### Activity
The records should be restated exactly from their first line through the line with "Quantum ESPRESSO 7.5;" in it.

### Data provided
---------------
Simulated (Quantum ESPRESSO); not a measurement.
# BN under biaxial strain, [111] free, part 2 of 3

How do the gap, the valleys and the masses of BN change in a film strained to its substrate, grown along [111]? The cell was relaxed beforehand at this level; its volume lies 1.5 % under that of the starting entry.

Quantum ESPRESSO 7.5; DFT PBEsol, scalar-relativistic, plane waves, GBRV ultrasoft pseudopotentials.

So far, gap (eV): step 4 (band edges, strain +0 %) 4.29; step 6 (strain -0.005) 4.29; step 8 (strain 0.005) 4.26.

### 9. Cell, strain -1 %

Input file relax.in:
---------------

### Task solution
Simulated (Quantum ESPRESSO); not a measurement.
# BN under biaxial strain, [111] free, part 2 of 3

How do the gap, the valleys and the masses of BN change in a film strained to its substrate, grown along [111]? The cell was relaxed beforehand at this level; its volume lies 1.5 % under that of the starting entry.

Quantum ESPRESSO 7.5; DFT PBEsol, scalar-relativistic, plane waves, GBRV ultrasoft pseudopotentials.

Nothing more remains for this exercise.